Find the line containing "5 | accepted |" in the records below. Copy exactly that line and each one after it, ending at the line containing "153.43 | 7 | accepted |", and nothing more.

------------------------

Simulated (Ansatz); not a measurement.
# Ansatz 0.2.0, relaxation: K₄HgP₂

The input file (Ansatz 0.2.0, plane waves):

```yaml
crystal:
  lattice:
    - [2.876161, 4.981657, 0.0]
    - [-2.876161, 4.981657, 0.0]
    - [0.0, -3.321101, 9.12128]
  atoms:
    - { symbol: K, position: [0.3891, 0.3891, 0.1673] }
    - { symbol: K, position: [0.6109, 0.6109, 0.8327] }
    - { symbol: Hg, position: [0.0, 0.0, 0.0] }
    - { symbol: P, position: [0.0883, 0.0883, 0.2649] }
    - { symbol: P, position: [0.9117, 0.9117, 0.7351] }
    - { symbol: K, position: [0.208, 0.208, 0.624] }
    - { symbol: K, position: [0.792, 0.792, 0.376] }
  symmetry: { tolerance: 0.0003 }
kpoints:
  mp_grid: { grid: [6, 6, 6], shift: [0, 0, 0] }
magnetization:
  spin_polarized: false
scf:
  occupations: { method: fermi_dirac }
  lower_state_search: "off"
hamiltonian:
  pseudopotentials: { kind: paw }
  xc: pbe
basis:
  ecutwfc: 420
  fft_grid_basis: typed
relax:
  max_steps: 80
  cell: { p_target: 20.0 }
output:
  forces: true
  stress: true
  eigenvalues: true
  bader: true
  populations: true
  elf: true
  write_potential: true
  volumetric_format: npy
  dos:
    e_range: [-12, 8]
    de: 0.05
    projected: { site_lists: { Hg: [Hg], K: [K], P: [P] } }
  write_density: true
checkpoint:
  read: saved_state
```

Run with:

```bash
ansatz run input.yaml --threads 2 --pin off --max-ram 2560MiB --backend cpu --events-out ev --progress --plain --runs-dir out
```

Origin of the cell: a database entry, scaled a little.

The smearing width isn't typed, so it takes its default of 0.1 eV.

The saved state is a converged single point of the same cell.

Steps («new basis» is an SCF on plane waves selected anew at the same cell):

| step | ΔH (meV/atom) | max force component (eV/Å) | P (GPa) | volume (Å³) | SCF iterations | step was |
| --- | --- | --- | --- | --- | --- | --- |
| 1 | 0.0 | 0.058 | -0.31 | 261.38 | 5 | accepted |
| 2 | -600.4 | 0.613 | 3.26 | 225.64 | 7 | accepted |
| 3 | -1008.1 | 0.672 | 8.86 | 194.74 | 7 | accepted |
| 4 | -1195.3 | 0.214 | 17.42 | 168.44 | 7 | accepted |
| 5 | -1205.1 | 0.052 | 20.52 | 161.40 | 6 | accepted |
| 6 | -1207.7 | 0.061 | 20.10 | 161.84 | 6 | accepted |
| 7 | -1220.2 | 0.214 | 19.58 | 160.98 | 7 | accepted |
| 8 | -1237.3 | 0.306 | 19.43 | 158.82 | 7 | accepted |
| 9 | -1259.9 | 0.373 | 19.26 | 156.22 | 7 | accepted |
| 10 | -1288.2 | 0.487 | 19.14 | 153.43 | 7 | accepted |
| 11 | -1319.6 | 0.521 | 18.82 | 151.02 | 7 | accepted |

------------------------

» **RESPONSE BOX**:
| 1 | 0.0 | 0.058 | -0.31 | 261.38 | 5 | accepted |
| 2 | -600.4 | 0.613 | 3.26 | 225.64 | 7 | accepted |
| 3 | -1008.1 | 0.672 | 8.86 | 194.74 | 7 | accepted |
| 4 | -1195.3 | 0.214 | 17.42 | 168.44 | 7 | accepted |
| 5 | -1205.1 | 0.052 | 20.52 | 161.40 | 6 | accepted |
| 6 | -1207.7 | 0.061 | 20.10 | 161.84 | 6 | accepted |
| 7 | -1220.2 | 0.214 | 19.58 | 160.98 | 7 | accepted |
| 8 | -1237.3 | 0.306 | 19.43 | 158.82 | 7 | accepted |
| 9 | -1259.9 | 0.373 | 19.26 | 156.22 | 7 | accepted |
| 10 | -1288.2 | 0.487 | 19.14 | 153.43 | 7 | accepted |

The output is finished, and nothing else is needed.